## REQUIRED ACTION
For this listing, the lines between the one holding "## (4) Another rough relaxation" and the one holding "The end of the", inclusive, must be set down exactly.

-=-=-=-=-

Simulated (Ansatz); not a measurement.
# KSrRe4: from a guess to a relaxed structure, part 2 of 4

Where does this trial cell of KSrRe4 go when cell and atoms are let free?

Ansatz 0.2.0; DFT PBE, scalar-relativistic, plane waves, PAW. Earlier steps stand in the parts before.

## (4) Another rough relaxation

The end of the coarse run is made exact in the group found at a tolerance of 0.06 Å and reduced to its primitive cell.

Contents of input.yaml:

-=-=-=-=-

## YOUR RESPONSE
## (4) Another rough relaxation

The end of the coarse run is made exact in the group found at a tolerance of 0.06 Å and reduced to its primitive cell.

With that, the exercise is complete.